## STUDY MATERIAL
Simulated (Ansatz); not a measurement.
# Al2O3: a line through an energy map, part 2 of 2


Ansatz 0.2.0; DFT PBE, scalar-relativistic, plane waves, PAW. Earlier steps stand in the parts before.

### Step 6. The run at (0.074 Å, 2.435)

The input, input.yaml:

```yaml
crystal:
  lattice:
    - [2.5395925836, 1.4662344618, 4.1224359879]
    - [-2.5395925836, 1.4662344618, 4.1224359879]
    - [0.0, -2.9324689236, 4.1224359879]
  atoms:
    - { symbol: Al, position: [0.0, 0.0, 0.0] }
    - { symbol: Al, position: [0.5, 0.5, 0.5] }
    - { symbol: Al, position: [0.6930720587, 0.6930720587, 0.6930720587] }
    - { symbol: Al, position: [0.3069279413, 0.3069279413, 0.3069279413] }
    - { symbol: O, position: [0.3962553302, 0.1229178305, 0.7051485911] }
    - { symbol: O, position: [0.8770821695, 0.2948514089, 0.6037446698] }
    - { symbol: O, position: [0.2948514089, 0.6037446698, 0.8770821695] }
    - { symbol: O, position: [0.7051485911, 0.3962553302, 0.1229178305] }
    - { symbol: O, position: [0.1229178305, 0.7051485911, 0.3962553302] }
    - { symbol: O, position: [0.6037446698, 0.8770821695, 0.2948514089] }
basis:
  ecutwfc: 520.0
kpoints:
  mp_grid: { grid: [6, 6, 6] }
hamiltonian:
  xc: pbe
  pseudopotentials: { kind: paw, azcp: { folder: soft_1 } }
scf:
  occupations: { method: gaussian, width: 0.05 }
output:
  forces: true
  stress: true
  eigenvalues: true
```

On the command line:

## WORK TASK
Whatever appears in the records must be returned exactly.

## YOUR SOLUTION
Simulated (Ansatz); not a measurement.
# Al2O3: a line through an energy map, part 2 of 2


Ansatz 0.2.0; DFT PBE, scalar-relativistic, plane waves, PAW. Earlier steps stand in the parts before.

### Step 6. The run at (0.074 Å, 2.435)

The input, input.yaml:

```yaml
crystal:
  lattice:
    - [2.5395925836, 1.4662344618, 4.1224359879]
    - [-2.5395925836, 1.4662344618, 4.1224359879]
    - [0.0, -2.9324689236, 4.1224359879]
  atoms:
    - { symbol: Al, position: [0.0, 0.0, 0.0] }
    - { symbol: Al, position: [0.5, 0.5, 0.5] }
    - { symbol: Al, position: [0.6930720587, 0.6930720587, 0.6930720587] }
    - { symbol: Al, position: [0.3069279413, 0.3069279413, 0.3069279413] }
    - { symbol: O, position: [0.3962553302, 0.1229178305, 0.7051485911] }
    - { symbol: O, position: [0.8770821695, 0.2948514089, 0.6037446698] }
    - { symbol: O, position: [0.2948514089, 0.6037446698, 0.8770821695] }
    - { symbol: O, position: [0.7051485911, 0.3962553302, 0.1229178305] }
    - { symbol: O, position: [0.1229178305, 0.7051485911, 0.3962553302] }
    - { symbol: O, position: [0.6037446698, 0.8770821695, 0.2948514089] }
basis:
  ecutwfc: 520.0
kpoints:
  mp_grid: { grid: [6, 6, 6] }
hamiltonian:
  xc: pbe
  pseudopotentials: { kind: paw, azcp: { folder: soft_1 } }
scf:
  occupations: { method: gaussian, width: 0.05 }
output:
  forces: true
  stress: true
  eigenvalues: true
```

On the command line:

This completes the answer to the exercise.